Only the lines from the top of the data through the line containing "Atoms not listed stay in place." should be duplicated, exactly as they appear.

===============

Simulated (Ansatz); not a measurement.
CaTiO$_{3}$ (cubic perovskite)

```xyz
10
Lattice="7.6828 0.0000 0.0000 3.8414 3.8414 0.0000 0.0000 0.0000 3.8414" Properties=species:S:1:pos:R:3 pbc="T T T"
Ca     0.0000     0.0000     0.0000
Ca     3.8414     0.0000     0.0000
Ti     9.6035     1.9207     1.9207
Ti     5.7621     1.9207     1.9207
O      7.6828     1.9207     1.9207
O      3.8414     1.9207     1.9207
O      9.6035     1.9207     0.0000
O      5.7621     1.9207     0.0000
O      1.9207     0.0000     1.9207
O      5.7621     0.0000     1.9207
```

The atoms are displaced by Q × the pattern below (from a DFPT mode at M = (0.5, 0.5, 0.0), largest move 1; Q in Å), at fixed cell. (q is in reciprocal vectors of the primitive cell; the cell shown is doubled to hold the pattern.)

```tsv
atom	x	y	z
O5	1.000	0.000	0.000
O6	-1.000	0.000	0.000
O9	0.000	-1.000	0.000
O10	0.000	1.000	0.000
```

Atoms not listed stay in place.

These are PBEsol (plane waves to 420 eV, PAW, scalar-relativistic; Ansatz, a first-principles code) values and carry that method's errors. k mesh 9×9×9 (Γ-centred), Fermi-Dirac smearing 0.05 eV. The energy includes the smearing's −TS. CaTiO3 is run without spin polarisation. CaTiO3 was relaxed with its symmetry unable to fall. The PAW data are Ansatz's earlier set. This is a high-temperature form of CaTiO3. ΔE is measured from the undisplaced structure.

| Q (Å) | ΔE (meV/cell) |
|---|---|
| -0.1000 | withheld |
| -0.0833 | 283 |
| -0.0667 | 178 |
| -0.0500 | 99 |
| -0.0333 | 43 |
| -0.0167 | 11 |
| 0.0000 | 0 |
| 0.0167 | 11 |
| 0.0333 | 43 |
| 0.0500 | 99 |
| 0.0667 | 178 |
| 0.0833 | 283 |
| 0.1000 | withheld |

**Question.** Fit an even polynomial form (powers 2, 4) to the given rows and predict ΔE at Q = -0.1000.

===============

→ **Problem solution**:
Simulated (Ansatz); not a measurement.
CaTiO$_{3}$ (cubic perovskite)

```xyz
10
Lattice="7.6828 0.0000 0.0000 3.8414 3.8414 0.0000 0.0000 0.0000 3.8414" Properties=species:S:1:pos:R:3 pbc="T T T"
Ca     0.0000     0.0000     0.0000
Ca     3.8414     0.0000     0.0000
Ti     9.6035     1.9207     1.9207
Ti     5.7621     1.9207     1.9207
O      7.6828     1.9207     1.9207
O      3.8414     1.9207     1.9207
O      9.6035     1.9207     0.0000
O      5.7621     1.9207     0.0000
O      1.9207     0.0000     1.9207
O      5.7621     0.0000     1.9207
```

The atoms are displaced by Q × the pattern below (from a DFPT mode at M = (0.5, 0.5, 0.0), largest move 1; Q in Å), at fixed cell. (q is in reciprocal vectors of the primitive cell; the cell shown is doubled to hold the pattern.)

```tsv
atom	x	y	z
O5	1.000	0.000	0.000
O6	-1.000	0.000	0.000
O9	0.000	-1.000	0.000
O10	0.000	1.000	0.000
```

Atoms not listed stay in place.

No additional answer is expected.